I'd like an exact copy of every line from the start of the entries below through the line containing "15.08 | 0.01 |", please.

(Beginning of Listed records)

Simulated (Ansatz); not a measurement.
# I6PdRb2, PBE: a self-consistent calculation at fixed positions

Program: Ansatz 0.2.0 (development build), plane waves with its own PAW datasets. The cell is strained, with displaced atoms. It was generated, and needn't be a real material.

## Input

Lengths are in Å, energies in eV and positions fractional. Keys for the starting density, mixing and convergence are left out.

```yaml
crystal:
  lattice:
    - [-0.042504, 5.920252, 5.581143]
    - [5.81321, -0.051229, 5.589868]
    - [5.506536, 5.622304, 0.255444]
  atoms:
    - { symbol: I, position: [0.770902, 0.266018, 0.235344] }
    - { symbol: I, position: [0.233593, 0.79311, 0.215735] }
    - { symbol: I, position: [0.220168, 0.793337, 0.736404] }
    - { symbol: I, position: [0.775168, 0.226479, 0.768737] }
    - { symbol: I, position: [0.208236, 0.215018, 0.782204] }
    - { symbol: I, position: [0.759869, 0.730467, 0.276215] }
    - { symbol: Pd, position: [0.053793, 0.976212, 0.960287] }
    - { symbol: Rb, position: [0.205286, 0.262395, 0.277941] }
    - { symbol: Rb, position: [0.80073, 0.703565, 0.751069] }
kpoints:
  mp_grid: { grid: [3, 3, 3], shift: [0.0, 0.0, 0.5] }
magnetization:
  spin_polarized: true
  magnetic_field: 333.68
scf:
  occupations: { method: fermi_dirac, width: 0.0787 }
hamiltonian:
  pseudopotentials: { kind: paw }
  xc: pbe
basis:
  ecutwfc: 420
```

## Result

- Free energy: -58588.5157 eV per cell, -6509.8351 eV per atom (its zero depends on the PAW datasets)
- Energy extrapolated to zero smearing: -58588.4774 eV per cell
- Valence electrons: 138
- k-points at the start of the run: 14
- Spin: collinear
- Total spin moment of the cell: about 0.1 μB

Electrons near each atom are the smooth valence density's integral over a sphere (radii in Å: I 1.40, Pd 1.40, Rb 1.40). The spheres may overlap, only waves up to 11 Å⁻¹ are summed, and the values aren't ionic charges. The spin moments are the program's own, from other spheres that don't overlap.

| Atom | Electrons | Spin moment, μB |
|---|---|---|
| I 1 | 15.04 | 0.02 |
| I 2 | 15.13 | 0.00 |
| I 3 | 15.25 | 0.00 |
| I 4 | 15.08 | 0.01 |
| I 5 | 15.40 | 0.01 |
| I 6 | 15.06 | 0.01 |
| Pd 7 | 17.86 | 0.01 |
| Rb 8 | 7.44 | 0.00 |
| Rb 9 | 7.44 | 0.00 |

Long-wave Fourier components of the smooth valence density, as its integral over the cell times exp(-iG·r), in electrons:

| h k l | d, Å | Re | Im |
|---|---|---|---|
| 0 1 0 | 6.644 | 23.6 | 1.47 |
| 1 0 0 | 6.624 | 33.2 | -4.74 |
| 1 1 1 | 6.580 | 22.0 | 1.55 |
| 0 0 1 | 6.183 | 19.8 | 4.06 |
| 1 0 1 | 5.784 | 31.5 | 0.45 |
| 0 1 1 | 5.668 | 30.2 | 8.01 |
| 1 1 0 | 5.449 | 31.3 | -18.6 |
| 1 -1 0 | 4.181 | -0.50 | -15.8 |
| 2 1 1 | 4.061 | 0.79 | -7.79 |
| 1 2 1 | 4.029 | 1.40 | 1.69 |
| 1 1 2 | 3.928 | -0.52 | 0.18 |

(End of Listed records)

- Response box
Simulated (Ansatz); not a measurement.
# I6PdRb2, PBE: a self-consistent calculation at fixed positions

Program: Ansatz 0.2.0 (development build), plane waves with its own PAW datasets. The cell is strained, with displaced atoms. It was generated, and needn't be a real material.

## Input

Lengths are in Å, energies in eV and positions fractional. Keys for the starting density, mixing and convergence are left out.

```yaml
crystal:
  lattice:
    - [-0.042504, 5.920252, 5.581143]
    - [5.81321, -0.051229, 5.589868]
    - [5.506536, 5.622304, 0.255444]
  atoms:
    - { symbol: I, position: [0.770902, 0.266018, 0.235344] }
    - { symbol: I, position: [0.233593, 0.79311, 0.215735] }
    - { symbol: I, position: [0.220168, 0.793337, 0.736404] }
    - { symbol: I, position: [0.775168, 0.226479, 0.768737] }
    - { symbol: I, position: [0.208236, 0.215018, 0.782204] }
    - { symbol: I, position: [0.759869, 0.730467, 0.276215] }
    - { symbol: Pd, position: [0.053793, 0.976212, 0.960287] }
    - { symbol: Rb, position: [0.205286, 0.262395, 0.277941] }
    - { symbol: Rb, position: [0.80073, 0.703565, 0.751069] }
kpoints:
  mp_grid: { grid: [3, 3, 3], shift: [0.0, 0.0, 0.5] }
magnetization:
  spin_polarized: true
  magnetic_field: 333.68
scf:
  occupations: { method: fermi_dirac, width: 0.0787 }
hamiltonian:
  pseudopotentials: { kind: paw }
  xc: pbe
basis:
  ecutwfc: 420
```

## Result

- Free energy: -58588.5157 eV per cell, -6509.8351 eV per atom (its zero depends on the PAW datasets)
- Energy extrapolated to zero smearing: -58588.4774 eV per cell
- Valence electrons: 138
- k-points at the start of the run: 14
- Spin: collinear
- Total spin moment of the cell: about 0.1 μB

Electrons near each atom are the smooth valence density's integral over a sphere (radii in Å: I 1.40, Pd 1.40, Rb 1.40). The spheres may overlap, only waves up to 11 Å⁻¹ are summed, and the values aren't ionic charges. The spin moments are the program's own, from other spheres that don't overlap.

| Atom | Electrons | Spin moment, μB |
|---|---|---|
| I 1 | 15.04 | 0.02 |
| I 2 | 15.13 | 0.00 |
| I 3 | 15.25 | 0.00 |
| I 4 | 15.08 | 0.01 |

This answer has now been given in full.